• [Record excerpts]
# # #

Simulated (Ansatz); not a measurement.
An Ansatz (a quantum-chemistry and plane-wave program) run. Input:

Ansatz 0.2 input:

# # #

• [Work task] The full listing must come back exactly as given.

• [Written answer]
Simulated (Ansatz); not a measurement.
An Ansatz (a quantum-chemistry and plane-wave program) run. Input:

Ansatz 0.2 input:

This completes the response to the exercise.